The listing below contains a span that opens with the line containing "The cell was" and closes with the line containing "- k mesh: 2 × 2 × 3". Return that span exactly.

☆ ☆ ☆

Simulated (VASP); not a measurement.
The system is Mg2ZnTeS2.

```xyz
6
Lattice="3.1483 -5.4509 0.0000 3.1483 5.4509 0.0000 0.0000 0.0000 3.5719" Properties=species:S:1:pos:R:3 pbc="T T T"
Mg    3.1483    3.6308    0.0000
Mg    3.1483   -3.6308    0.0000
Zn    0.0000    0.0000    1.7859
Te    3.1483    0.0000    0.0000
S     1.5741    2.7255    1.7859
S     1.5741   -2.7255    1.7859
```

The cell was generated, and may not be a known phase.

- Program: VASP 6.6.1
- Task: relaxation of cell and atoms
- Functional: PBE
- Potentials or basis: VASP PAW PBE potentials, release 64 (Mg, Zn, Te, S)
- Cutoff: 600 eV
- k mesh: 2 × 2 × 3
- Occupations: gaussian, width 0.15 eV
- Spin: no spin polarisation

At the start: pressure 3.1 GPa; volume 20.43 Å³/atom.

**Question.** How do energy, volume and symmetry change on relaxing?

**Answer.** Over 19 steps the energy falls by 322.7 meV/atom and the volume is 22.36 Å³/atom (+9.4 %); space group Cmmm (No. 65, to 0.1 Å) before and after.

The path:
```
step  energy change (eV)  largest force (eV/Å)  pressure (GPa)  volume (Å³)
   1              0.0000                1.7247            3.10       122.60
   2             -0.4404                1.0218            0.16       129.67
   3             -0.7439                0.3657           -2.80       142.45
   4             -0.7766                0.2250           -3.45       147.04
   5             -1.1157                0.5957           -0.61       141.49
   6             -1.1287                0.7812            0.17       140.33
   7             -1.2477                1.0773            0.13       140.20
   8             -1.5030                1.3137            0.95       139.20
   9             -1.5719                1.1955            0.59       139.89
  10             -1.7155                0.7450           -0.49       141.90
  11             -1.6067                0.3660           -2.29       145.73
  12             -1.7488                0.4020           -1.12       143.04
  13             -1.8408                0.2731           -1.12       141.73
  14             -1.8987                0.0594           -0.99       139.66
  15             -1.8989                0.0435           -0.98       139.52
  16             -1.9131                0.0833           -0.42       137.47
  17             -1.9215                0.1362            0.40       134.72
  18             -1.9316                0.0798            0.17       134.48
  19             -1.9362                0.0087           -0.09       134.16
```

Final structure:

☆ ☆ ☆

▶ [Problem solution]:
The cell was generated, and may not be a known phase.

- Program: VASP 6.6.1
- Task: relaxation of cell and atoms
- Functional: PBE
- Potentials or basis: VASP PAW PBE potentials, release 64 (Mg, Zn, Te, S)
- Cutoff: 600 eV
- k mesh: 2 × 2 × 3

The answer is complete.